EXERCISE
Each entry must be restated word for word, with nothing omitted.

Top of RAW DATA

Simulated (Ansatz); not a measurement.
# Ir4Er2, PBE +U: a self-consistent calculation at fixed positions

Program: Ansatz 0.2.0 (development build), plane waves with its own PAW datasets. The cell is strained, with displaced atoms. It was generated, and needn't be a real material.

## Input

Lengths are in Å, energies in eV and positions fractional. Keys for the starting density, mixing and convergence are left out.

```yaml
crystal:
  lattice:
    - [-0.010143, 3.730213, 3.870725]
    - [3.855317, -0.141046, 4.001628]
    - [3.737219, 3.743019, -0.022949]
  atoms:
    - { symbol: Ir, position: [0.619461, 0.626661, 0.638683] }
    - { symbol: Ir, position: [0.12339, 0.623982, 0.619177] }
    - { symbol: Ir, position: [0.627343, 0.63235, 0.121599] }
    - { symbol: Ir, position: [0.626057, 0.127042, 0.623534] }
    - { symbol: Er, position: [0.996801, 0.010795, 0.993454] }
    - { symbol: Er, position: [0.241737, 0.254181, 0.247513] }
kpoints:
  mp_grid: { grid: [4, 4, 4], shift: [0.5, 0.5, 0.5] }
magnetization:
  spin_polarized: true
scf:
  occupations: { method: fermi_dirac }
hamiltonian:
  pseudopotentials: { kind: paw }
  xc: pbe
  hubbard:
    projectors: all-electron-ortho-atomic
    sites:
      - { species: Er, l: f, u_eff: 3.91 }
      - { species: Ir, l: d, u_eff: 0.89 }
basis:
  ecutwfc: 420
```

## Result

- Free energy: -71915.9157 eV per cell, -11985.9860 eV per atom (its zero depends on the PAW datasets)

Bottom of RAW DATA

EXERCISE RESPONSE
Simulated (Ansatz); not a measurement.
# Ir4Er2, PBE +U: a self-consistent calculation at fixed positions

Program: Ansatz 0.2.0 (development build), plane waves with its own PAW datasets. The cell is strained, with displaced atoms. It was generated, and needn't be a real material.

## Input

Lengths are in Å, energies in eV and positions fractional. Keys for the starting density, mixing and convergence are left out.

```yaml
crystal:
  lattice:
    - [-0.010143, 3.730213, 3.870725]
    - [3.855317, -0.141046, 4.001628]
    - [3.737219, 3.743019, -0.022949]
  atoms:
    - { symbol: Ir, position: [0.619461, 0.626661, 0.638683] }
    - { symbol: Ir, position: [0.12339, 0.623982, 0.619177] }
    - { symbol: Ir, position: [0.627343, 0.63235, 0.121599] }
    - { symbol: Ir, position: [0.626057, 0.127042, 0.623534] }
    - { symbol: Er, position: [0.996801, 0.010795, 0.993454] }
    - { symbol: Er, position: [0.241737, 0.254181, 0.247513] }
kpoints:
  mp_grid: { grid: [4, 4, 4], shift: [0.5, 0.5, 0.5] }
magnetization:
  spin_polarized: true
scf:
  occupations: { method: fermi_dirac }
hamiltonian:
  pseudopotentials: { kind: paw }
  xc: pbe
  hubbard:
    projectors: all-electron-ortho-atomic
    sites:
      - { species: Er, l: f, u_eff: 3.91 }
      - { species: Ir, l: d, u_eff: 0.89 }
basis:
  ecutwfc: 420
```

## Result

- Free energy: -71915.9157 eV per cell, -11985.9860 eV per atom (its zero depends on the PAW datasets)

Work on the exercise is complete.